Data provided:
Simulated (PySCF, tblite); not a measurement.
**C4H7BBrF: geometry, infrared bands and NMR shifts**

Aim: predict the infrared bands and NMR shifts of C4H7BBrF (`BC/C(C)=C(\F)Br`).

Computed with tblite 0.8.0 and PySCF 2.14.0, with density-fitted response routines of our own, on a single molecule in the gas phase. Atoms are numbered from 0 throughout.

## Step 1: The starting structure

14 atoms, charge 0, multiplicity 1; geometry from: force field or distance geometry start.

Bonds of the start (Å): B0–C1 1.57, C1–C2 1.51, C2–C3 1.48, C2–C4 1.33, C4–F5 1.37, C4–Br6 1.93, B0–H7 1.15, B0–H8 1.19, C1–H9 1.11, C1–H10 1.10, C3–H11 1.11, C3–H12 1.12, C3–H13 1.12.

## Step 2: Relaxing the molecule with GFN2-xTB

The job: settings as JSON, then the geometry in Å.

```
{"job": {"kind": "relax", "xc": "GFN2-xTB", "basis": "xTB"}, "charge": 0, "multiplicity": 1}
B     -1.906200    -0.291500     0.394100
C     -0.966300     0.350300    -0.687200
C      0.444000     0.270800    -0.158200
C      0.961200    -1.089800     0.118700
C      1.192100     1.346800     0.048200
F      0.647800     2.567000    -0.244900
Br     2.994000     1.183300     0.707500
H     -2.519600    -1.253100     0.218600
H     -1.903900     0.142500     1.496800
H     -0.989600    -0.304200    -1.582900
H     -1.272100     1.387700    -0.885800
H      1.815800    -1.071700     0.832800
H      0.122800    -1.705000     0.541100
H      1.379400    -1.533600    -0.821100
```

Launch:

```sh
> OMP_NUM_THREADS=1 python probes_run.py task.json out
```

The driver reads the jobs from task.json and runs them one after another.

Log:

Exercise:
Reproduce every line of the entries above, unchanged, from the very first one down to and including the line containing "Aim: predict the".

Exercise solution:
Simulated (PySCF, tblite); not a measurement.
**C4H7BBrF: geometry, infrared bands and NMR shifts**

Aim: predict the infrared bands and NMR shifts of C4H7BBrF (`BC/C(C)=C(\F)Br`).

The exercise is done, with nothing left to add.